Data for analysis =
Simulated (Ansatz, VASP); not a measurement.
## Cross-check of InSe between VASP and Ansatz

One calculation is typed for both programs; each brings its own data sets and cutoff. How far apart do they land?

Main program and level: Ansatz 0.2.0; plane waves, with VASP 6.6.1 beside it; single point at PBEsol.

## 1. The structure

Assigned task = Repeat each of the entries above precisely as given.

Result =
Simulated (Ansatz, VASP); not a measurement.
## Cross-check of InSe between VASP and Ansatz

One calculation is typed for both programs; each brings its own data sets and cutoff. How far apart do they land?

Main program and level: Ansatz 0.2.0; plane waves, with VASP 6.6.1 beside it; single point at PBEsol.

## 1. The structure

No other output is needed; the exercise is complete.